Work instruction: Without changing a single word, write out every entry.

=-=-=-=-=

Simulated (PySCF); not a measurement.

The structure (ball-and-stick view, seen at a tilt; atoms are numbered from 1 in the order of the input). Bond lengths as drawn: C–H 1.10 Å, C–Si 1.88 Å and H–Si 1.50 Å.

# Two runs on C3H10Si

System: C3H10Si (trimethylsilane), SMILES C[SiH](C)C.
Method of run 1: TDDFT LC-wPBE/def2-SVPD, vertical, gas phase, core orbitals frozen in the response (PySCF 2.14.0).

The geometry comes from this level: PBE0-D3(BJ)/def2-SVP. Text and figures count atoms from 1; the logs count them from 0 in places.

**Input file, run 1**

=-=-=-=-=

Answer space:
Simulated (PySCF); not a measurement.

The structure (ball-and-stick view, seen at a tilt; atoms are numbered from 1 in the order of the input). Bond lengths as drawn: C–H 1.10 Å, C–Si 1.88 Å and H–Si 1.50 Å.

# Two runs on C3H10Si

System: C3H10Si (trimethylsilane), SMILES C[SiH](C)C.
Method of run 1: TDDFT LC-wPBE/def2-SVPD, vertical, gas phase, core orbitals frozen in the response (PySCF 2.14.0).

The geometry comes from this level: PBE0-D3(BJ)/def2-SVP. Text and figures count atoms from 1; the logs count them from 0 in places.

**Input file, run 1**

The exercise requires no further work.